-- Opening Marker --

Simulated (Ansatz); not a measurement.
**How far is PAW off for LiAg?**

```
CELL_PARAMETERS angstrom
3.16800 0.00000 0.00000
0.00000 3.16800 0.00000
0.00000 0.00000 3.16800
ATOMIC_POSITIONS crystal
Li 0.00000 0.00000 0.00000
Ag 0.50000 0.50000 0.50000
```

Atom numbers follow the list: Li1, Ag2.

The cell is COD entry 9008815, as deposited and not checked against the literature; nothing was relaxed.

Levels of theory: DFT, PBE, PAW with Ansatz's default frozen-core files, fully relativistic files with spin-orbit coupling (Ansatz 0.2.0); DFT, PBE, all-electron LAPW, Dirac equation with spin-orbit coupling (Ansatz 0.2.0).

-- Closing Marker --

- **ASSIGNED TASK**: All lines of the data above must be repeated exactly.

- **EXERCISE SOLUTION**:
Simulated (Ansatz); not a measurement.
**How far is PAW off for LiAg?**

```
CELL_PARAMETERS angstrom
3.16800 0.00000 0.00000
0.00000 3.16800 0.00000
0.00000 0.00000 3.16800
ATOMIC_POSITIONS crystal
Li 0.00000 0.00000 0.00000
Ag 0.50000 0.50000 0.50000
```

Atom numbers follow the list: Li1, Ag2.

The cell is COD entry 9008815, as deposited and not checked against the literature; nothing was relaxed.

Levels of theory: DFT, PBE, PAW with Ansatz's default frozen-core files, fully relativistic files with spin-orbit coupling (Ansatz 0.2.0); DFT, PBE, all-electron LAPW, Dirac equation with spin-orbit coupling (Ansatz 0.2.0).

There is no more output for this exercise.